*** Begin section ***

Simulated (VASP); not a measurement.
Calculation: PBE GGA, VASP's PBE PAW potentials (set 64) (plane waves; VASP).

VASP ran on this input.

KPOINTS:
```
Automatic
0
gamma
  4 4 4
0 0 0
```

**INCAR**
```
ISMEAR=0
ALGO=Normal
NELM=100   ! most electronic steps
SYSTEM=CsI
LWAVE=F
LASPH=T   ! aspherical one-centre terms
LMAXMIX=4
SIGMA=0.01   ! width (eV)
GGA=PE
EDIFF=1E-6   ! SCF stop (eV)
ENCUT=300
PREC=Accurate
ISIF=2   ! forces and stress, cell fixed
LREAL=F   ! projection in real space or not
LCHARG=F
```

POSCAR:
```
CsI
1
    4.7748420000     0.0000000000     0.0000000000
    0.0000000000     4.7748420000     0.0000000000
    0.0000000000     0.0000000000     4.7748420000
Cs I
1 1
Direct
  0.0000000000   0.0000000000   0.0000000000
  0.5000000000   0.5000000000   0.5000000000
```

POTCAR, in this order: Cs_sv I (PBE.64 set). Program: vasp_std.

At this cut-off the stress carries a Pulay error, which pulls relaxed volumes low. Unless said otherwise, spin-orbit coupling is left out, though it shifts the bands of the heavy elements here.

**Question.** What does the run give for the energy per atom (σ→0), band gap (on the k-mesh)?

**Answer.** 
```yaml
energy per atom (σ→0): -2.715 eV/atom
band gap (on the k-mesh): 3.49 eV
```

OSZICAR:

*** End section ***

■ **REQUIRED ACTION**
In your response, reproduce the records exactly, every one.

■ **TASK RESPONSE**
Simulated (VASP); not a measurement.
Calculation: PBE GGA, VASP's PBE PAW potentials (set 64) (plane waves; VASP).

VASP ran on this input.

KPOINTS:
```
Automatic
0
gamma
  4 4 4
0 0 0
```

**INCAR**
```
ISMEAR=0
ALGO=Normal
NELM=100   ! most electronic steps
SYSTEM=CsI
LWAVE=F
LASPH=T   ! aspherical one-centre terms
LMAXMIX=4
SIGMA=0.01   ! width (eV)
GGA=PE
EDIFF=1E-6   ! SCF stop (eV)
ENCUT=300
PREC=Accurate
ISIF=2   ! forces and stress, cell fixed
LREAL=F   ! projection in real space or not
LCHARG=F
```

POSCAR:
```
CsI
1
    4.7748420000     0.0000000000     0.0000000000
    0.0000000000     4.7748420000     0.0000000000
    0.0000000000     0.0000000000     4.7748420000
Cs I
1 1
Direct
  0.0000000000   0.0000000000   0.0000000000
  0.5000000000   0.5000000000   0.5000000000
```

POTCAR, in this order: Cs_sv I (PBE.64 set). Program: vasp_std.

At this cut-off the stress carries a Pulay error, which pulls relaxed volumes low. Unless said otherwise, spin-orbit coupling is left out, though it shifts the bands of the heavy elements here.

**Question.** What does the run give for the energy per atom (σ→0), band gap (on the k-mesh)?

**Answer.** 
```yaml
energy per atom (σ→0): -2.715 eV/atom
band gap (on the k-mesh): 3.49 eV
```

OSZICAR:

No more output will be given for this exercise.